» ACTIVITY: Repeat the material below exactly, line for line.

━━━━

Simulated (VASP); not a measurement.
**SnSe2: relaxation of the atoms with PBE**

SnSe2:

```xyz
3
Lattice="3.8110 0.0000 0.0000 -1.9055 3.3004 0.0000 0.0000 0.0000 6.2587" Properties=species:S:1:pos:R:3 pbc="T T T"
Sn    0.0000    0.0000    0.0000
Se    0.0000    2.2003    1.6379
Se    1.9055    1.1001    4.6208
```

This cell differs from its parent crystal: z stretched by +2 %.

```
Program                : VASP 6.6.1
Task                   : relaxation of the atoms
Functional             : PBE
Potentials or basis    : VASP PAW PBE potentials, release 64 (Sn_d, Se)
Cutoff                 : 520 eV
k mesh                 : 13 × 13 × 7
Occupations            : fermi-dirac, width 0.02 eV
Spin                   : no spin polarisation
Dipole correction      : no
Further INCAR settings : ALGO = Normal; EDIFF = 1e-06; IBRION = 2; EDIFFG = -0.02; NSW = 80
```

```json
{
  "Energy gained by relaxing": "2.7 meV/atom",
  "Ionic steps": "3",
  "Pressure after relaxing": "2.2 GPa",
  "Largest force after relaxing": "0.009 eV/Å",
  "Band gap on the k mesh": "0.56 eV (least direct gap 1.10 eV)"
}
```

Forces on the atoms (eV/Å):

━━━━

» ANSWER SECTION:
Simulated (VASP); not a measurement.
**SnSe2: relaxation of the atoms with PBE**

SnSe2:

```xyz
3
Lattice="3.8110 0.0000 0.0000 -1.9055 3.3004 0.0000 0.0000 0.0000 6.2587" Properties=species:S:1:pos:R:3 pbc="T T T"
Sn    0.0000    0.0000    0.0000
Se    0.0000    2.2003    1.6379
Se    1.9055    1.1001    4.6208
```

This cell differs from its parent crystal: z stretched by +2 %.

```
Program                : VASP 6.6.1
Task                   : relaxation of the atoms
Functional             : PBE
Potentials or basis    : VASP PAW PBE potentials, release 64 (Sn_d, Se)
Cutoff                 : 520 eV
k mesh                 : 13 × 13 × 7
Occupations            : fermi-dirac, width 0.02 eV
Spin                   : no spin polarisation
Dipole correction      : no
Further INCAR settings : ALGO = Normal; EDIFF = 1e-06; IBRION = 2; EDIFFG = -0.02; NSW = 80
```

```json
{
  "Energy gained by relaxing": "2.7 meV/atom",
  "Ionic steps": "3",
  "Pressure after relaxing": "2.2 GPa",
  "Largest force after relaxing": "0.009 eV/Å",
  "Band gap on the k mesh": "0.56 eV (least direct gap 1.10 eV)"
}
```

Forces on the atoms (eV/Å):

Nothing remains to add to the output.